### [WORK ITEM]
Nothing in the data should be left out, so repeat it all exactly.

- - - -

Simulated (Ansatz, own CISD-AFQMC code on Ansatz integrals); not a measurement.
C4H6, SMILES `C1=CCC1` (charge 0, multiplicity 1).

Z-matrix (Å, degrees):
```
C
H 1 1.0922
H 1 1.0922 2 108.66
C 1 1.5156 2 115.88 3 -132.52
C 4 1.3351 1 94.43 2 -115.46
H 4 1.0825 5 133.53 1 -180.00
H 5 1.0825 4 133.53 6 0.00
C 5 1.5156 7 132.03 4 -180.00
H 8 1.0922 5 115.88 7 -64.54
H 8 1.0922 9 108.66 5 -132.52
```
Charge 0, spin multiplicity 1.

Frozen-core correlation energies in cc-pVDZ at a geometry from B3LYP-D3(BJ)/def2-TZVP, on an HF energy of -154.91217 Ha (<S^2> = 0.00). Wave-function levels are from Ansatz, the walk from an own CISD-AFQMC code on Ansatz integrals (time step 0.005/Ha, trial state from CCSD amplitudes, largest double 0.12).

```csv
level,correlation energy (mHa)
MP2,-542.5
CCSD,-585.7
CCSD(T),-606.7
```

- - - -

### [YOUR SOLUTION]
Simulated (Ansatz, own CISD-AFQMC code on Ansatz integrals); not a measurement.
C4H6, SMILES `C1=CCC1` (charge 0, multiplicity 1).

Z-matrix (Å, degrees):
```
C
H 1 1.0922
H 1 1.0922 2 108.66
C 1 1.5156 2 115.88 3 -132.52
C 4 1.3351 1 94.43 2 -115.46
H 4 1.0825 5 133.53 1 -180.00
H 5 1.0825 4 133.53 6 0.00
C 5 1.5156 7 132.03 4 -180.00
H 8 1.0922 5 115.88 7 -64.54
H 8 1.0922 9 108.66 5 -132.52
```
Charge 0, spin multiplicity 1.

Frozen-core correlation energies in cc-pVDZ at a geometry from B3LYP-D3(BJ)/def2-TZVP, on an HF energy of -154.91217 Ha (<S^2> = 0.00). Wave-function levels are from Ansatz, the walk from an own CISD-AFQMC code on Ansatz integrals (time step 0.005/Ha, trial state from CCSD amplitudes, largest double 0.12).

```csv
level,correlation energy (mHa)
MP2,-542.5
CCSD,-585.7
CCSD(T),-606.7
```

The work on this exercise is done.